■ **DATASET**
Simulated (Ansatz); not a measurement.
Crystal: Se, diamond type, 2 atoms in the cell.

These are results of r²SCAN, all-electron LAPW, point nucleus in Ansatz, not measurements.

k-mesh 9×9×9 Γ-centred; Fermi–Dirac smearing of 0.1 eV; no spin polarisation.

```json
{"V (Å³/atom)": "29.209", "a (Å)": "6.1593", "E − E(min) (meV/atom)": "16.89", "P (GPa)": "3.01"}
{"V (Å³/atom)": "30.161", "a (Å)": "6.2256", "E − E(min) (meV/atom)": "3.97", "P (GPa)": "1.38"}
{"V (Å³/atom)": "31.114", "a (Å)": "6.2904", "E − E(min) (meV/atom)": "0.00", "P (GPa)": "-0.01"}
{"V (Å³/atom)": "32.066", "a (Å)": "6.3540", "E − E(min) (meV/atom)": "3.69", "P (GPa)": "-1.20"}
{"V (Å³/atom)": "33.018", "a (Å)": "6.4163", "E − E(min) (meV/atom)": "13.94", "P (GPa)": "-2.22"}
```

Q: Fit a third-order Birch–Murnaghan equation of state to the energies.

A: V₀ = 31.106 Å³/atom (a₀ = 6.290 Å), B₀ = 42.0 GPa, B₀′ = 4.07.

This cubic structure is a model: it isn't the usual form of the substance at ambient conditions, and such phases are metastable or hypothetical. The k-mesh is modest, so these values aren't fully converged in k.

■ **WORK REQUEST**
What is wanted is every line from the first line of the entries through the line that contains "A: V₀ = 31.106", given again exactly.

■ **RESPONSE**
Simulated (Ansatz); not a measurement.
Crystal: Se, diamond type, 2 atoms in the cell.

These are results of r²SCAN, all-electron LAPW, point nucleus in Ansatz, not measurements.

k-mesh 9×9×9 Γ-centred; Fermi–Dirac smearing of 0.1 eV; no spin polarisation.

```json
{"V (Å³/atom)": "29.209", "a (Å)": "6.1593", "E − E(min) (meV/atom)": "16.89", "P (GPa)": "3.01"}
{"V (Å³/atom)": "30.161", "a (Å)": "6.2256", "E − E(min) (meV/atom)": "3.97", "P (GPa)": "1.38"}
{"V (Å³/atom)": "31.114", "a (Å)": "6.2904", "E − E(min) (meV/atom)": "0.00", "P (GPa)": "-0.01"}
{"V (Å³/atom)": "32.066", "a (Å)": "6.3540", "E − E(min) (meV/atom)": "3.69", "P (GPa)": "-1.20"}
{"V (Å³/atom)": "33.018", "a (Å)": "6.4163", "E − E(min) (meV/atom)": "13.94", "P (GPa)": "-2.22"}
```

Q: Fit a third-order Birch–Murnaghan equation of state to the energies.

A: V₀ = 31.106 Å³/atom (a₀ = 6.290 Å), B₀ = 42.0 GPa, B₀′ = 4.07.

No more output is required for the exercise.